▶ _Assigned task_
Starting with the line that contains "- Valence electrons: 32" and stopping after the line that contains "- k-points at the start of the run: 162", return each line below exactly as written, with no others.

#### Material supplied

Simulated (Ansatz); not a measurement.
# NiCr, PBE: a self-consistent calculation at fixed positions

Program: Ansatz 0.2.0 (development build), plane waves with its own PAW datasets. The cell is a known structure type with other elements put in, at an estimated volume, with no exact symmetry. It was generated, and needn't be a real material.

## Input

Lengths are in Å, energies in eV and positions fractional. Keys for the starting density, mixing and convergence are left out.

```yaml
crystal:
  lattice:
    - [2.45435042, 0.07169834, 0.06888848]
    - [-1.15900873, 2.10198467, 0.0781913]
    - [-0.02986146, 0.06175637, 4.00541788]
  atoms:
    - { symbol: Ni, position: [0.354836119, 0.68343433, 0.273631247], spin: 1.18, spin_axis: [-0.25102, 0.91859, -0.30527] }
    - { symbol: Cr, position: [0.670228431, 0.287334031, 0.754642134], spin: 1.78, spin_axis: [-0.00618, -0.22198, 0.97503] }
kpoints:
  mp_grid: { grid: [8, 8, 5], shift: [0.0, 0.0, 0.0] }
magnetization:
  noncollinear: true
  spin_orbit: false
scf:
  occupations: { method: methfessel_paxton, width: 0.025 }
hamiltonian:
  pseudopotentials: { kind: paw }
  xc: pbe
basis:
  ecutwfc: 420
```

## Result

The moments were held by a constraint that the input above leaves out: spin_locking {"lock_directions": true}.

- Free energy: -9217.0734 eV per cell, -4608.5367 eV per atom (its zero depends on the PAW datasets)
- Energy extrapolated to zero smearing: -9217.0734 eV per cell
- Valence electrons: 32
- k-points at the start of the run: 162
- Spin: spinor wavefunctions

########

▶ _Worked solution_
- Valence electrons: 32
- k-points at the start of the run: 162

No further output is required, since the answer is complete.